§ **Exercise**
Using the listing below, set down exactly the lines starting at the line that contains "Results of the" and ending at the line that contains "Caveat: spin-orbit coupling", both included, and no others.

BEGIN Extracted entries
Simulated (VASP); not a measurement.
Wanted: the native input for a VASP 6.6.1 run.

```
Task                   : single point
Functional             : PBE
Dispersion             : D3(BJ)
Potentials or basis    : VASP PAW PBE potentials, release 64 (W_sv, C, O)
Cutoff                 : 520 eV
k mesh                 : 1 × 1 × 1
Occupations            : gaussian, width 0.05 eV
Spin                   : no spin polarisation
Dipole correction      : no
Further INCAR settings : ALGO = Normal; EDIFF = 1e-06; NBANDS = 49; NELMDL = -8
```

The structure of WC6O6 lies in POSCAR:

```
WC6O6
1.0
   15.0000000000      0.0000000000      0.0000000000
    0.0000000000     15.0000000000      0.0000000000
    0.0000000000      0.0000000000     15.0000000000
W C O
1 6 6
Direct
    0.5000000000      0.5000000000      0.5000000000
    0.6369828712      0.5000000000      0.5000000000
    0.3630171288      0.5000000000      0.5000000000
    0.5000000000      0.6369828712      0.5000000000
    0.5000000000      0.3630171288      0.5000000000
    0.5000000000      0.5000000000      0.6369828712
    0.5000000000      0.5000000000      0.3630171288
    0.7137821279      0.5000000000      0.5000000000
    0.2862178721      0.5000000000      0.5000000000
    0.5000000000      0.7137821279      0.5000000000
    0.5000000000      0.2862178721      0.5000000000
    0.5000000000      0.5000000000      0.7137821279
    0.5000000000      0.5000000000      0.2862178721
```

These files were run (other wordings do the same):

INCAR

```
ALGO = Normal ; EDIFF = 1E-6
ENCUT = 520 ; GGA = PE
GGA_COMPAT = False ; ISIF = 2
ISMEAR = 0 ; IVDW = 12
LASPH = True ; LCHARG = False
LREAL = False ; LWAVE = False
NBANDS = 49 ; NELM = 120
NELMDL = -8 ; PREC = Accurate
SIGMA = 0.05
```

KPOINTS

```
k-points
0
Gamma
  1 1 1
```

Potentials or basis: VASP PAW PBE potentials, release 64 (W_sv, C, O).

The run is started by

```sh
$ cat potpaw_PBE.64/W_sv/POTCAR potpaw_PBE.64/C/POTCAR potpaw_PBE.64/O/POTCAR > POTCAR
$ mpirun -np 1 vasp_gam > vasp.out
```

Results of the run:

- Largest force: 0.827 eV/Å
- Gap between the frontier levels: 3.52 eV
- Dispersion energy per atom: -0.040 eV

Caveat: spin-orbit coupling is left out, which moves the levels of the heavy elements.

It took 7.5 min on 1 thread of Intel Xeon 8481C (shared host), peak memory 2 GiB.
END Extracted entries

§ **Result**
Results of the run:

- Largest force: 0.827 eV/Å
- Gap between the frontier levels: 3.52 eV
- Dispersion energy per atom: -0.040 eV

Caveat: spin-orbit coupling is left out, which moves the levels of the heavy elements.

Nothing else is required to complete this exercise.